* [Work task]: Write down exactly the lines of the records below, beginning with the first and ending with the line that includes "The functionals agree".

* [Material supplied]:
........
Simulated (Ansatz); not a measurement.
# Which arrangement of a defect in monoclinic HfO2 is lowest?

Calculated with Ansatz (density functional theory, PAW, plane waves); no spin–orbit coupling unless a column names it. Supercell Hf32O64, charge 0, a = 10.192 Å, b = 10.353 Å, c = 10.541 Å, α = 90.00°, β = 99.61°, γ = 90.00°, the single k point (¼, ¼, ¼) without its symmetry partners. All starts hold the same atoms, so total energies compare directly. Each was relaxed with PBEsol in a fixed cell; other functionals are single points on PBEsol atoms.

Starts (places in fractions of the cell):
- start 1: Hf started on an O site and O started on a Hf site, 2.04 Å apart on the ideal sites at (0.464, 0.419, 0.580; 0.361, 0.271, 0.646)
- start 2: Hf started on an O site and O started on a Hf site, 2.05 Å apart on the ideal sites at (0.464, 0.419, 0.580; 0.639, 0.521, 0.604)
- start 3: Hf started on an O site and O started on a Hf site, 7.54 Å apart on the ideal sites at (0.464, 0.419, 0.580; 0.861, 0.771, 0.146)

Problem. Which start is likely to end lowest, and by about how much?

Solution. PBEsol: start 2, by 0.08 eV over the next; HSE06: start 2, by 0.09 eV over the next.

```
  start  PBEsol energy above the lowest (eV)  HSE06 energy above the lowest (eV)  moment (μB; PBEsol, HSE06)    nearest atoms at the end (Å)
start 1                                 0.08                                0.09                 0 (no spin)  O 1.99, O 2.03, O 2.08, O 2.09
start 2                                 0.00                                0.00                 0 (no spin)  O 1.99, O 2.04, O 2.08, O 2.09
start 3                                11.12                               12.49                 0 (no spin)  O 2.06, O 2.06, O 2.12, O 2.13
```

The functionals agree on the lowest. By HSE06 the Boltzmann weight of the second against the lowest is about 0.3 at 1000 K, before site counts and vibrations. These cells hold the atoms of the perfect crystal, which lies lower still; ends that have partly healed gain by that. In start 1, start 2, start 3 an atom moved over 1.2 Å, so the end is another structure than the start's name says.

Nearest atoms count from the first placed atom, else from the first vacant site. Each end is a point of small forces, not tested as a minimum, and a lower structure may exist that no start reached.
........

* [Your solution]:
Simulated (Ansatz); not a measurement.
# Which arrangement of a defect in monoclinic HfO2 is lowest?

Calculated with Ansatz (density functional theory, PAW, plane waves); no spin–orbit coupling unless a column names it. Supercell Hf32O64, charge 0, a = 10.192 Å, b = 10.353 Å, c = 10.541 Å, α = 90.00°, β = 99.61°, γ = 90.00°, the single k point (¼, ¼, ¼) without its symmetry partners. All starts hold the same atoms, so total energies compare directly. Each was relaxed with PBEsol in a fixed cell; other functionals are single points on PBEsol atoms.

Starts (places in fractions of the cell):
- start 1: Hf started on an O site and O started on a Hf site, 2.04 Å apart on the ideal sites at (0.464, 0.419, 0.580; 0.361, 0.271, 0.646)
- start 2: Hf started on an O site and O started on a Hf site, 2.05 Å apart on the ideal sites at (0.464, 0.419, 0.580; 0.639, 0.521, 0.604)
- start 3: Hf started on an O site and O started on a Hf site, 7.54 Å apart on the ideal sites at (0.464, 0.419, 0.580; 0.861, 0.771, 0.146)

Problem. Which start is likely to end lowest, and by about how much?

Solution. PBEsol: start 2, by 0.08 eV over the next; HSE06: start 2, by 0.09 eV over the next.

```
  start  PBEsol energy above the lowest (eV)  HSE06 energy above the lowest (eV)  moment (μB; PBEsol, HSE06)    nearest atoms at the end (Å)
start 1                                 0.08                                0.09                 0 (no spin)  O 1.99, O 2.03, O 2.08, O 2.09
start 2                                 0.00                                0.00                 0 (no spin)  O 1.99, O 2.04, O 2.08, O 2.09
start 3                                11.12                               12.49                 0 (no spin)  O 2.06, O 2.06, O 2.12, O 2.13
```

The functionals agree on the lowest. By HSE06 the Boltzmann weight of the second against the lowest is about 0.3 at 1000 K, before site counts and vibrations. These cells hold the atoms of the perfect crystal, which lies lower still; ends that have partly healed gain by that. In start 1, start 2, start 3 an atom moved over 1.2 Å, so the end is another structure than the start's name says.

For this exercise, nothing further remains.